[Data — start]
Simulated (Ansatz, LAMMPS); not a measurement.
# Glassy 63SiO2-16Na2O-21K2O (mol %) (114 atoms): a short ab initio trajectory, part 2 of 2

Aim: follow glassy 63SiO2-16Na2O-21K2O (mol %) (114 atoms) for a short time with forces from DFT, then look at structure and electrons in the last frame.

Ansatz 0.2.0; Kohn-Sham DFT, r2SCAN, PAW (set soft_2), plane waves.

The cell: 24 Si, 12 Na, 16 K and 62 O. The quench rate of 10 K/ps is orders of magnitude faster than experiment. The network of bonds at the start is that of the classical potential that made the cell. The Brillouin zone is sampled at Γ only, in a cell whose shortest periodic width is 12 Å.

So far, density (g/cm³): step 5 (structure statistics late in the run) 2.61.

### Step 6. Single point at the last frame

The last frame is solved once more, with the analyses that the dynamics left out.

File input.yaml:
[Data — finish]

Work item >>
The full listing must be retyped precisely, with no line left out.

Task answer >>
Simulated (Ansatz, LAMMPS); not a measurement.
# Glassy 63SiO2-16Na2O-21K2O (mol %) (114 atoms): a short ab initio trajectory, part 2 of 2

Aim: follow glassy 63SiO2-16Na2O-21K2O (mol %) (114 atoms) for a short time with forces from DFT, then look at structure and electrons in the last frame.

Ansatz 0.2.0; Kohn-Sham DFT, r2SCAN, PAW (set soft_2), plane waves.

The cell: 24 Si, 12 Na, 16 K and 62 O. The quench rate of 10 K/ps is orders of magnitude faster than experiment. The network of bonds at the start is that of the classical potential that made the cell. The Brillouin zone is sampled at Γ only, in a cell whose shortest periodic width is 12 Å.

So far, density (g/cm³): step 5 (structure statistics late in the run) 2.61.

### Step 6. Single point at the last frame

The last frame is solved once more, with the analyses that the dynamics left out.

File input.yaml:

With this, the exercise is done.